▶ **WORK REQUEST**: Would you copy the material below word for word, beginning with its first line and ending with the line that contains "Ansatz 0.2.0; DFT"?

[Opening DATA SECTION section]
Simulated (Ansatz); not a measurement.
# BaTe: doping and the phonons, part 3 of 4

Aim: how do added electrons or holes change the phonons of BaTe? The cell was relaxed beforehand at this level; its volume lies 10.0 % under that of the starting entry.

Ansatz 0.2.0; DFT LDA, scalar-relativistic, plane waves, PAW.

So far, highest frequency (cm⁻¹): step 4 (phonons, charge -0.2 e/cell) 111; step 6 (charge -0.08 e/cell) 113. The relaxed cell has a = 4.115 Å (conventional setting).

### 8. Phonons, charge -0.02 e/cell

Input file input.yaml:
[Closing DATA SECTION section]

▶ **RESULT**:
Simulated (Ansatz); not a measurement.
# BaTe: doping and the phonons, part 3 of 4

Aim: how do added electrons or holes change the phonons of BaTe? The cell was relaxed beforehand at this level; its volume lies 10.0 % under that of the starting entry.

Ansatz 0.2.0; DFT LDA, scalar-relativistic, plane waves, PAW.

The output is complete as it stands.